→ **ACTION ITEM**
The answer is a stretch of the material below, returned exactly: the line containing "-18.6 GPa |", the line containing "Caveat: the cell stands under tension.", and all lines between.

→ **MATERIAL PROVIDED**
Start of Block
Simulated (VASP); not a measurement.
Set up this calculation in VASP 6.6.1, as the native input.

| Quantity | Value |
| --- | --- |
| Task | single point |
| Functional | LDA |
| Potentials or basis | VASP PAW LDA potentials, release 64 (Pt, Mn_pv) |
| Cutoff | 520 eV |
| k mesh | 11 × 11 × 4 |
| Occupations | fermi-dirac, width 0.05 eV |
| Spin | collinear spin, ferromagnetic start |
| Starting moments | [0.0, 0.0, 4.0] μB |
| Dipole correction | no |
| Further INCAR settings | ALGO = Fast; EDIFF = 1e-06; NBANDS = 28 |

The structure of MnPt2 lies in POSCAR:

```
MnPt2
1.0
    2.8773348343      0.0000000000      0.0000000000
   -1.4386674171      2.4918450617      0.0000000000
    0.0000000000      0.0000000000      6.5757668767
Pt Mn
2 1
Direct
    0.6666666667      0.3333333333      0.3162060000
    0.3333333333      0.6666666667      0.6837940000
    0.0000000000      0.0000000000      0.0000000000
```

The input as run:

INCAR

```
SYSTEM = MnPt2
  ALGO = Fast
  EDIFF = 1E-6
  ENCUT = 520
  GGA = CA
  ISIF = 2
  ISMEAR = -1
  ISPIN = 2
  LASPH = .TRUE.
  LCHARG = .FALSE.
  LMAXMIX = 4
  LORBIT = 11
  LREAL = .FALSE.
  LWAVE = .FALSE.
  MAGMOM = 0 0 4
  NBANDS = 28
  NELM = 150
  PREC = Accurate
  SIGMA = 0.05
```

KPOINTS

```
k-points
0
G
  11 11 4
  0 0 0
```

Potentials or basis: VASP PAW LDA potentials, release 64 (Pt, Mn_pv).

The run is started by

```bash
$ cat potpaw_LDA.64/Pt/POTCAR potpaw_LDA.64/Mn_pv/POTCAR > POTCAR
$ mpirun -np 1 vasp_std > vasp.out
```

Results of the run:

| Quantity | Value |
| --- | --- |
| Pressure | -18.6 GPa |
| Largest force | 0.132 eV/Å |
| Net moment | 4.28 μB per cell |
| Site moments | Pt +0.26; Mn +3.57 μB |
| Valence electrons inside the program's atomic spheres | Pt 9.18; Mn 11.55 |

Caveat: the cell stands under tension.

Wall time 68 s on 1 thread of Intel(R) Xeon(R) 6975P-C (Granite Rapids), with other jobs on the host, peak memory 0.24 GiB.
End of Block

→ **TASK SOLUTION**
| Pressure | -18.6 GPa |
| Largest force | 0.132 eV/Å |
| Net moment | 4.28 μB per cell |
| Site moments | Pt +0.26; Mn +3.57 μB |
| Valence electrons inside the program's atomic spheres | Pt 9.18; Mn 11.55 |

Caveat: the cell stands under tension.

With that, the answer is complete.